EXTRACTED INFORMATION ▸
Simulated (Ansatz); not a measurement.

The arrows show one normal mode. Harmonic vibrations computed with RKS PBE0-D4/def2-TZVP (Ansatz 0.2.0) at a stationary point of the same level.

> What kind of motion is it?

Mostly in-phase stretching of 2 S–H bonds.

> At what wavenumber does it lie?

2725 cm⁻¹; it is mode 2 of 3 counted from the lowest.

WORK INSTRUCTION ▸
Give the entries again in full, exactly as they are written.

YOUR RESPONSE ▸
Simulated (Ansatz); not a measurement.

The arrows show one normal mode. Harmonic vibrations computed with RKS PBE0-D4/def2-TZVP (Ansatz 0.2.0) at a stationary point of the same level.

> What kind of motion is it?

Mostly in-phase stretching of 2 S–H bonds.

> At what wavenumber does it lie?

2725 cm⁻¹; it is mode 2 of 3 counted from the lowest.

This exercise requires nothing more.